RECORD EXTRACTS:
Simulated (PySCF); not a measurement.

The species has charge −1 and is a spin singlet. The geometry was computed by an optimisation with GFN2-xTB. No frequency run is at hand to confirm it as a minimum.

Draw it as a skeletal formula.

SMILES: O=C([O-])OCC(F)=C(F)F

REQUIREMENT: Please make an exact copy of the lines above from the line with "The species has" through the line with "Draw it as a skeletal formula.", both ends included.

YOUR RESPONSE:
The species has charge −1 and is a spin singlet. The geometry was computed by an optimisation with GFN2-xTB. No frequency run is at hand to confirm it as a minimum.

Draw it as a skeletal formula.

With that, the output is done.